-- -- --

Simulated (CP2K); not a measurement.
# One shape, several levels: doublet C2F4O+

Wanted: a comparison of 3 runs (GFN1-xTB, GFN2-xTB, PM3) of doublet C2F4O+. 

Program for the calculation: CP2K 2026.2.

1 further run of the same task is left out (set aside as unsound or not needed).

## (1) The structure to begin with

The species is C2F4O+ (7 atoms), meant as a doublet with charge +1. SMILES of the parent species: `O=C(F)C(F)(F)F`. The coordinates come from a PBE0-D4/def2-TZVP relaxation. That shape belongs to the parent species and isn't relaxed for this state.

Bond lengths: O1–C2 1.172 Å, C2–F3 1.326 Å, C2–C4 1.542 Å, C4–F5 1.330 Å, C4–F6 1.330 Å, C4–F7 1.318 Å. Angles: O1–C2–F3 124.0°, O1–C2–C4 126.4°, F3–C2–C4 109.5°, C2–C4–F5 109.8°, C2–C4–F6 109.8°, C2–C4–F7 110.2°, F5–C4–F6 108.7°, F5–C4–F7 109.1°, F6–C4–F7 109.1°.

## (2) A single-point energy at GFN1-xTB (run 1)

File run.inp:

-- -- --

** BRIEF **
Restate the listing word for word, but only from its first line through the line with "The species is", keeping both end lines.

** RESPONSE **
Simulated (CP2K); not a measurement.
# One shape, several levels: doublet C2F4O+

Wanted: a comparison of 3 runs (GFN1-xTB, GFN2-xTB, PM3) of doublet C2F4O+. 

Program for the calculation: CP2K 2026.2.

1 further run of the same task is left out (set aside as unsound or not needed).

## (1) The structure to begin with

The species is C2F4O+ (7 atoms), meant as a doublet with charge +1. SMILES of the parent species: `O=C(F)C(F)(F)F`. The coordinates come from a PBE0-D4/def2-TZVP relaxation. That shape belongs to the parent species and isn't relaxed for this state.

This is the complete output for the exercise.